--- --- ---
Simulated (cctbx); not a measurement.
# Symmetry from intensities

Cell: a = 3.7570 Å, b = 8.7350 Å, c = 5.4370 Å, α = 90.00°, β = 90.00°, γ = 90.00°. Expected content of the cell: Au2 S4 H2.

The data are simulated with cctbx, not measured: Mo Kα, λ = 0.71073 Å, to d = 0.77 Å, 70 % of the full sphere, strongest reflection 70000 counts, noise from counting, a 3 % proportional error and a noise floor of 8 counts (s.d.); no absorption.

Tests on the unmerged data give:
--- --- ---

● **BRIEF**:
When you answer, repeat every record exactly, omitting nothing.

● **WORKED SOLUTION**:
Simulated (cctbx); not a measurement.
# Symmetry from intensities

Cell: a = 3.7570 Å, b = 8.7350 Å, c = 5.4370 Å, α = 90.00°, β = 90.00°, γ = 90.00°. Expected content of the cell: Au2 S4 H2.

The data are simulated with cctbx, not measured: Mo Kα, λ = 0.71073 Å, to d = 0.77 Å, 70 % of the full sphere, strongest reflection 70000 counts, noise from counting, a 3 % proportional error and a noise floor of 8 counts (s.d.); no absorption.

Tests on the unmerged data give:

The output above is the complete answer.